======== Information shown
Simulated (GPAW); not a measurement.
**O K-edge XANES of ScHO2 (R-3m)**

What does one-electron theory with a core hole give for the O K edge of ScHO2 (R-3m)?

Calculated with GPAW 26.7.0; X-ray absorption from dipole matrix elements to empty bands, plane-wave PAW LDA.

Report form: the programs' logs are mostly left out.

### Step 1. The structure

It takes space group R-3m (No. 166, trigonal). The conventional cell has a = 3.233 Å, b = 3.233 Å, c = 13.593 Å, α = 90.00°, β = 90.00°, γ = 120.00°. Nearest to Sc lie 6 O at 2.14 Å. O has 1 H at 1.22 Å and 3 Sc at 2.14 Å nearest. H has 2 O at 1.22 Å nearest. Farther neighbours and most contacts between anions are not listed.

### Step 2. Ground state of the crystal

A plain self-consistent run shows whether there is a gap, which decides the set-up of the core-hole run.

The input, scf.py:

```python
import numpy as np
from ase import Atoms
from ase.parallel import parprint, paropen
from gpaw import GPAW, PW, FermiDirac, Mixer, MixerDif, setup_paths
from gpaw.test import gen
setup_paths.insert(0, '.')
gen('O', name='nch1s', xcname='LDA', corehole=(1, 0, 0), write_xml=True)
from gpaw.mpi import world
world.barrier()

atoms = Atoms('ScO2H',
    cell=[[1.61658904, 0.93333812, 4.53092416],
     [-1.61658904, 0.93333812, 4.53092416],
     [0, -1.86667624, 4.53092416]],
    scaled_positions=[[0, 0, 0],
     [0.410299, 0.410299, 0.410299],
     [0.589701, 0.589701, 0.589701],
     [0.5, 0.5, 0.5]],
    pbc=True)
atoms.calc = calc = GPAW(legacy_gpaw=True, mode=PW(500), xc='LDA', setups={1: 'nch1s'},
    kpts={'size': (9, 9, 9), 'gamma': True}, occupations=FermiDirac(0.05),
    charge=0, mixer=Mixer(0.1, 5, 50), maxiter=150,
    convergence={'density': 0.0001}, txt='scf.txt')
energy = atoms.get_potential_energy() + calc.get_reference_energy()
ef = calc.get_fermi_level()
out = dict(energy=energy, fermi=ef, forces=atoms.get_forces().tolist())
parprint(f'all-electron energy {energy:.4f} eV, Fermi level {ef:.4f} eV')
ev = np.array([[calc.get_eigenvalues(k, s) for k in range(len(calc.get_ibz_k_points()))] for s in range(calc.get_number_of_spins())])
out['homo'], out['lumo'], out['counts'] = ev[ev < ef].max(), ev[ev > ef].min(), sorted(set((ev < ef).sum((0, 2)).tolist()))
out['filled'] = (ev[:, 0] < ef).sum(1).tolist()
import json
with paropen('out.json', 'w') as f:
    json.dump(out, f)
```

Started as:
================

● Exercise:
What is needed is an exact copy of the entries above, from the first line through the line holding "### Step 1. The structure", with both of those lines kept; please give nothing else.

● Answer box:
Simulated (GPAW); not a measurement.
**O K-edge XANES of ScHO2 (R-3m)**

What does one-electron theory with a core hole give for the O K edge of ScHO2 (R-3m)?

Calculated with GPAW 26.7.0; X-ray absorption from dipole matrix elements to empty bands, plane-wave PAW LDA.

Report form: the programs' logs are mostly left out.

### Step 1. The structure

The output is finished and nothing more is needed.